****************

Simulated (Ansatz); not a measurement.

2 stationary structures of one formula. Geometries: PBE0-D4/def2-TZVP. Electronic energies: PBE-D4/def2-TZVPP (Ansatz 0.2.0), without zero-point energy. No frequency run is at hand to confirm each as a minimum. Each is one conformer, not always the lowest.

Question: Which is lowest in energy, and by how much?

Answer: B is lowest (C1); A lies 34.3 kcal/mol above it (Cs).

****************

§ Assignment
Scan the records above for the lines holding "2 stationary structures" and "Question: Which is". Transcribe those two and every line between them word for word, and no others.

§ Answer section
2 stationary structures of one formula. Geometries: PBE0-D4/def2-TZVP. Electronic energies: PBE-D4/def2-TZVPP (Ansatz 0.2.0), without zero-point energy. No frequency run is at hand to confirm each as a minimum. Each is one conformer, not always the lowest.

Question: Which is lowest in energy, and by how much?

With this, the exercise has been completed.